The whole listing below should be duplicated exactly, with nothing left out.

-- -- --

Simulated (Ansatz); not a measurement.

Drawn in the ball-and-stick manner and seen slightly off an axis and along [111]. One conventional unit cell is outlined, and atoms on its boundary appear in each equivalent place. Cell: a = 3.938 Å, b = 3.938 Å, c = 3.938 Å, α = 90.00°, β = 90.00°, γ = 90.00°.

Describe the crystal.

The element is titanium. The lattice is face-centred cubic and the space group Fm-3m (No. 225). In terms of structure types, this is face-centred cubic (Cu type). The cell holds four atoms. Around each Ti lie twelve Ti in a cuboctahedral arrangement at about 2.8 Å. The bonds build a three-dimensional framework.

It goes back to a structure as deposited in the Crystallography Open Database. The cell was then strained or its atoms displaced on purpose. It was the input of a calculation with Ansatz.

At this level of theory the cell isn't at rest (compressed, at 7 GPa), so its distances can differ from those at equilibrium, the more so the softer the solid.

-- -- --

- _Exercise answer_
Simulated (Ansatz); not a measurement.

Drawn in the ball-and-stick manner and seen slightly off an axis and along [111]. One conventional unit cell is outlined, and atoms on its boundary appear in each equivalent place. Cell: a = 3.938 Å, b = 3.938 Å, c = 3.938 Å, α = 90.00°, β = 90.00°, γ = 90.00°.

Describe the crystal.

The element is titanium. The lattice is face-centred cubic and the space group Fm-3m (No. 225). In terms of structure types, this is face-centred cubic (Cu type). The cell holds four atoms. Around each Ti lie twelve Ti in a cuboctahedral arrangement at about 2.8 Å. The bonds build a three-dimensional framework.

It goes back to a structure as deposited in the Crystallography Open Database. The cell was then strained or its atoms displaced on purpose. It was the input of a calculation with Ansatz.

At this level of theory the cell isn't at rest (compressed, at 7 GPa), so its distances can differ from those at equilibrium, the more so the softer the solid.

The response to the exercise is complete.